*** Begin section ***
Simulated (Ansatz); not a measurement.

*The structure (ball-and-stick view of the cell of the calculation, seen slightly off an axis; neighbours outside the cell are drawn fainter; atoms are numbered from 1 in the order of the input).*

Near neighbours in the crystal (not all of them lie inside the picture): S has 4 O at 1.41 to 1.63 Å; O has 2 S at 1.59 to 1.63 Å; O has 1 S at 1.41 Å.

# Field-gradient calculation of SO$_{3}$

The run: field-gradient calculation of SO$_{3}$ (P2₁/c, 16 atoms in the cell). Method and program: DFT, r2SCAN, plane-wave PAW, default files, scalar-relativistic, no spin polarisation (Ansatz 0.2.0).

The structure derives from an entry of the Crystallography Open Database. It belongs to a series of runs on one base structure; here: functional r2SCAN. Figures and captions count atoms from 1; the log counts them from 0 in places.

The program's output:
*** End section ***

[EXERCISE] Output the entire listing above exactly, keeping each line as it is.

[ANSWER SPACE]
Simulated (Ansatz); not a measurement.

*The structure (ball-and-stick view of the cell of the calculation, seen slightly off an axis; neighbours outside the cell are drawn fainter; atoms are numbered from 1 in the order of the input).*

Near neighbours in the crystal (not all of them lie inside the picture): S has 4 O at 1.41 to 1.63 Å; O has 2 S at 1.59 to 1.63 Å; O has 1 S at 1.41 Å.

# Field-gradient calculation of SO$_{3}$

The run: field-gradient calculation of SO$_{3}$ (P2₁/c, 16 atoms in the cell). Method and program: DFT, r2SCAN, plane-wave PAW, default files, scalar-relativistic, no spin polarisation (Ansatz 0.2.0).

The structure derives from an entry of the Crystallography Open Database. It belongs to a series of runs on one base structure; here: functional r2SCAN. Figures and captions count atoms from 1; the log counts them from 0 in places.

The program's output:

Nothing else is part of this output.